Your response should be the complete data, transcribed exactly.

##############################

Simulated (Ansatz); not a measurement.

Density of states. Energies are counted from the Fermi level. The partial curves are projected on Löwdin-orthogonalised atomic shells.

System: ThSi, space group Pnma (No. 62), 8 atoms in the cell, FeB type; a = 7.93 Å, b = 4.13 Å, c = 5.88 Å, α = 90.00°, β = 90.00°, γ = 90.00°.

##############################

## TASK SOLUTION
Simulated (Ansatz); not a measurement.

Density of states. Energies are counted from the Fermi level. The partial curves are projected on Löwdin-orthogonalised atomic shells.

System: ThSi, space group Pnma (No. 62), 8 atoms in the cell, FeB type; a = 7.93 Å, b = 4.13 Å, c = 5.88 Å, α = 90.00°, β = 90.00°, γ = 90.00°.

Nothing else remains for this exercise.